Task item: Below are records to be reproduced exactly and in full.

Exercise data:
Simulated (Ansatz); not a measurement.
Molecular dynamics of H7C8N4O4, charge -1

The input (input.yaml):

Exercise result:
Simulated (Ansatz); not a measurement.
Molecular dynamics of H7C8N4O4, charge -1

The input (input.yaml):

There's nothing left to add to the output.